▶ [Data shown]
*** Begin section ***
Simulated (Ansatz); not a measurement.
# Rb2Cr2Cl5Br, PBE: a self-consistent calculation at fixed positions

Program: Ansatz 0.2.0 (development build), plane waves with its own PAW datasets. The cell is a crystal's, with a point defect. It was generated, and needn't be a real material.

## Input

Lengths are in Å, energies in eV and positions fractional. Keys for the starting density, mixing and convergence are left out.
*** End section ***

▶ [Action item] All of the entries above need to be reproduced verbatim.

▶ [Task result]
Simulated (Ansatz); not a measurement.
# Rb2Cr2Cl5Br, PBE: a self-consistent calculation at fixed positions

Program: Ansatz 0.2.0 (development build), plane waves with its own PAW datasets. The cell is a crystal's, with a point defect. It was generated, and needn't be a real material.

## Input

Lengths are in Å, energies in eV and positions fractional. Keys for the starting density, mixing and convergence are left out.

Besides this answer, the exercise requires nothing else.